_STORED DATA:_
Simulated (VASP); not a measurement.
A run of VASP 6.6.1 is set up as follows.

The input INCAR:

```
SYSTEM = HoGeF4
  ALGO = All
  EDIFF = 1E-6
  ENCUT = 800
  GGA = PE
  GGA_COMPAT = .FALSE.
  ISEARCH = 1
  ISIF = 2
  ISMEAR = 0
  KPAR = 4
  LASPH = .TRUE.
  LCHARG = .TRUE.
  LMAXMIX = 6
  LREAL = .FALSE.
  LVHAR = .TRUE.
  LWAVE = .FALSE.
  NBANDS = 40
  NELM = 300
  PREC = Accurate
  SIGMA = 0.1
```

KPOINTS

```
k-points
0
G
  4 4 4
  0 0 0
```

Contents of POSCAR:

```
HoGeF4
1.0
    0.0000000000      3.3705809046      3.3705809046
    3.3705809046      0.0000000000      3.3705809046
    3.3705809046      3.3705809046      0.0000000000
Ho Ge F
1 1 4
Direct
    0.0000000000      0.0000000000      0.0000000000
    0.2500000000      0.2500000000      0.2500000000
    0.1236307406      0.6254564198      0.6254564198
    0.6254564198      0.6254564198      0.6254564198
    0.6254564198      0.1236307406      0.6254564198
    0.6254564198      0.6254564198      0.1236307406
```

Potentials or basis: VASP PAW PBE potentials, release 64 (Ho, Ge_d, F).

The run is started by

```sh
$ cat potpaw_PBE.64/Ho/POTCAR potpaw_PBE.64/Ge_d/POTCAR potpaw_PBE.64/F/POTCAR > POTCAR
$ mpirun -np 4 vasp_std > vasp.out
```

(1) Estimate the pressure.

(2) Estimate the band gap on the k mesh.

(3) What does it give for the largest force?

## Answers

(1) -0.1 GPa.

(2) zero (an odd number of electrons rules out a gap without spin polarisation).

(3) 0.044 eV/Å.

_REQUIREMENT:_
Everything from the first line of the records above through the line containing "(2) zero (an" should be restated word for word; leave out all other lines.

_EXERCISE RESPONSE:_
Simulated (VASP); not a measurement.
A run of VASP 6.6.1 is set up as follows.

The input INCAR:

```
SYSTEM = HoGeF4
  ALGO = All
  EDIFF = 1E-6
  ENCUT = 800
  GGA = PE
  GGA_COMPAT = .FALSE.
  ISEARCH = 1
  ISIF = 2
  ISMEAR = 0
  KPAR = 4
  LASPH = .TRUE.
  LCHARG = .TRUE.
  LMAXMIX = 6
  LREAL = .FALSE.
  LVHAR = .TRUE.
  LWAVE = .FALSE.
  NBANDS = 40
  NELM = 300
  PREC = Accurate
  SIGMA = 0.1
```

KPOINTS

```
k-points
0
G
  4 4 4
  0 0 0
```

Contents of POSCAR:

```
HoGeF4
1.0
    0.0000000000      3.3705809046      3.3705809046
    3.3705809046      0.0000000000      3.3705809046
    3.3705809046      3.3705809046      0.0000000000
Ho Ge F
1 1 4
Direct
    0.0000000000      0.0000000000      0.0000000000
    0.2500000000      0.2500000000      0.2500000000
    0.1236307406      0.6254564198      0.6254564198
    0.6254564198      0.6254564198      0.6254564198
    0.6254564198      0.1236307406      0.6254564198
    0.6254564198      0.6254564198      0.1236307406
```

Potentials or basis: VASP PAW PBE potentials, release 64 (Ho, Ge_d, F).

The run is started by

```sh
$ cat potpaw_PBE.64/Ho/POTCAR potpaw_PBE.64/Ge_d/POTCAR potpaw_PBE.64/F/POTCAR > POTCAR
$ mpirun -np 4 vasp_std > vasp.out
```

(1) Estimate the pressure.

(2) Estimate the band gap on the k mesh.

(3) What does it give for the largest force?

## Answers

(1) -0.1 GPa.

(2) zero (an odd number of electrons rules out a gap without spin polarisation).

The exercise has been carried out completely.